------------------------------------------------
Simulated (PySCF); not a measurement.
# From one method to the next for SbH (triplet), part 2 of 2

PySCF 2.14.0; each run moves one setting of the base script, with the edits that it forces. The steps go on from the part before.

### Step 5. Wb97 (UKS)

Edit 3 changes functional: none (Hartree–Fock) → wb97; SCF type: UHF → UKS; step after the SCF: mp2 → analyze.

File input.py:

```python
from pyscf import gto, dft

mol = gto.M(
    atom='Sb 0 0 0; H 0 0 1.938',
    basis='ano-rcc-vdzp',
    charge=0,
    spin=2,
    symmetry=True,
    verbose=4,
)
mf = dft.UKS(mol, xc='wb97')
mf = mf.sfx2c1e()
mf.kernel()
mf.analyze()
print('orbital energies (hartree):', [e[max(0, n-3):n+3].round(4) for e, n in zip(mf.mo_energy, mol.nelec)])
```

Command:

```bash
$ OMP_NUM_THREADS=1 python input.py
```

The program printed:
------------------------------------------------

• **TASK ITEM**
Exactly the lines from the start of the entries through the one bearing "### Step 5. Wb97 (UKS)" are to be output, with both ends included.

• **ANSWER SPACE**
Simulated (PySCF); not a measurement.
# From one method to the next for SbH (triplet), part 2 of 2

PySCF 2.14.0; each run moves one setting of the base script, with the edits that it forces. The steps go on from the part before.

### Step 5. Wb97 (UKS)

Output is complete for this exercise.